Given records:
*** Begin section ***

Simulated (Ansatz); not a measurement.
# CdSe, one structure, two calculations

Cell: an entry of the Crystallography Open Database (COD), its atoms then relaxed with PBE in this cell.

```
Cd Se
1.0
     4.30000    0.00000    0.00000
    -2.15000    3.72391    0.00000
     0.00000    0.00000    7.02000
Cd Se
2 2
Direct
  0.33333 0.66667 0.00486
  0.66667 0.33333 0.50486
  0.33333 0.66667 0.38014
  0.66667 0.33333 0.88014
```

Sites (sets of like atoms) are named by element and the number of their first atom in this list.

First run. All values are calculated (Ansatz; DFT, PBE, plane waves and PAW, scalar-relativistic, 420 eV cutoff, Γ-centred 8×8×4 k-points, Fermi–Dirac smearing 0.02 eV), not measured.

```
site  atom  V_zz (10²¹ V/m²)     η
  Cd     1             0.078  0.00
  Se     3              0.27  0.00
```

*** End section ***

An exact copy of every line above is what this asks for.

Response area:
Simulated (Ansatz); not a measurement.
# CdSe, one structure, two calculations

Cell: an entry of the Crystallography Open Database (COD), its atoms then relaxed with PBE in this cell.

```
Cd Se
1.0
     4.30000    0.00000    0.00000
    -2.15000    3.72391    0.00000
     0.00000    0.00000    7.02000
Cd Se
2 2
Direct
  0.33333 0.66667 0.00486
  0.66667 0.33333 0.50486
  0.33333 0.66667 0.38014
  0.66667 0.33333 0.88014
```

Sites (sets of like atoms) are named by element and the number of their first atom in this list.

First run. All values are calculated (Ansatz; DFT, PBE, plane waves and PAW, scalar-relativistic, 420 eV cutoff, Γ-centred 8×8×4 k-points, Fermi–Dirac smearing 0.02 eV), not measured.

```
site  atom  V_zz (10²¹ V/m²)     η
  Cd     1             0.078  0.00
  Se     3              0.27  0.00
```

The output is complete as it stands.